**ASSIGNED TASK**
Nothing but the lines below between the line holding "SiSe (SMILES [Si][Se])**" and the line holding "### 1 The system as given", inclusive, should appear in the answer, each set down exactly.

=-=-=-=-=

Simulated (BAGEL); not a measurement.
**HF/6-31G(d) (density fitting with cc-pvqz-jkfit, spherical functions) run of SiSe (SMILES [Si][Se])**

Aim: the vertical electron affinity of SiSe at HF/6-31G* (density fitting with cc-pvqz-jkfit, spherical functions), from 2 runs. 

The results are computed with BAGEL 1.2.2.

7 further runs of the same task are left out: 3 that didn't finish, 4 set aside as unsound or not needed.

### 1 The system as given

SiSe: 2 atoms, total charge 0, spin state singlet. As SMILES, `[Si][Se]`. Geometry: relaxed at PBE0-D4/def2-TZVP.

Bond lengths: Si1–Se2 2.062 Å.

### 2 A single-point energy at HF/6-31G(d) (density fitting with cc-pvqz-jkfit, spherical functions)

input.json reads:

=-=-=-=-=

**EXERCISE RESPONSE**
**HF/6-31G(d) (density fitting with cc-pvqz-jkfit, spherical functions) run of SiSe (SMILES [Si][Se])**

Aim: the vertical electron affinity of SiSe at HF/6-31G* (density fitting with cc-pvqz-jkfit, spherical functions), from 2 runs. 

The results are computed with BAGEL 1.2.2.

7 further runs of the same task are left out: 3 that didn't finish, 4 set aside as unsound or not needed.

### 1 The system as given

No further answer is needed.